*** Begin section ***

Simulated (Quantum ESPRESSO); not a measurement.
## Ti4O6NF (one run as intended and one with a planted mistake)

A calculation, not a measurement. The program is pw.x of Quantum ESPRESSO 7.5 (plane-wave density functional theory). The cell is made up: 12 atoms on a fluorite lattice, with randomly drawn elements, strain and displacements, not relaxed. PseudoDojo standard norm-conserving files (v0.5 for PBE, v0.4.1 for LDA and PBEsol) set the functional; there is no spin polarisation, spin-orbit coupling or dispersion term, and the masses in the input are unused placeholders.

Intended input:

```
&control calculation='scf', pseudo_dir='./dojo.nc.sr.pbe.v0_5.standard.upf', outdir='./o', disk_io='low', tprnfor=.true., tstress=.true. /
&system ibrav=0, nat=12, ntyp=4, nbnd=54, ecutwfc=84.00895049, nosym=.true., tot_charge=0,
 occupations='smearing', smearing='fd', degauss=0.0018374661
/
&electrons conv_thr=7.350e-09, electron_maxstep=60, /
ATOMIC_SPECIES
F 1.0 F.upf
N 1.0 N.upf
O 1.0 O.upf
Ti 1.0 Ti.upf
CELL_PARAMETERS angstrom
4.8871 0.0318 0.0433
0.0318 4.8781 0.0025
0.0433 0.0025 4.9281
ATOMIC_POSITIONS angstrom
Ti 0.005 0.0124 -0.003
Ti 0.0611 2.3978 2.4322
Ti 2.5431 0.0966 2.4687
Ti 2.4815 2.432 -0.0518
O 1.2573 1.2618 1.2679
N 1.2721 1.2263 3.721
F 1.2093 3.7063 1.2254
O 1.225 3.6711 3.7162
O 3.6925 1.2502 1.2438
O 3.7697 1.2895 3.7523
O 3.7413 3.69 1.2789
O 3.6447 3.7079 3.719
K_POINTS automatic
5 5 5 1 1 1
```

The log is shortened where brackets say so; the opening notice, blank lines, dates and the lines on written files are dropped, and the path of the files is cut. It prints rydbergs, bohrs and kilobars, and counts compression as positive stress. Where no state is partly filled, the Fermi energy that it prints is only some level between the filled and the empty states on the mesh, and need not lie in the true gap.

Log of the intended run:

*** End section ***

*Requirement*: Restate the listing word for word, but only from its first line through the line with "## Ti4O6NF (one", keeping both end lines.

*Problem solution*:
Simulated (Quantum ESPRESSO); not a measurement.
## Ti4O6NF (one run as intended and one with a planted mistake)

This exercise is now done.